WORK REQUEST
The records should be written out in full, with nothing altered.

>>>>>

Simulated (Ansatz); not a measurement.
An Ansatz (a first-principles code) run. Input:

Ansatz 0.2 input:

<<<<<

TASK RESULT
Simulated (Ansatz); not a measurement.
An Ansatz (a first-principles code) run. Input:

Ansatz 0.2 input:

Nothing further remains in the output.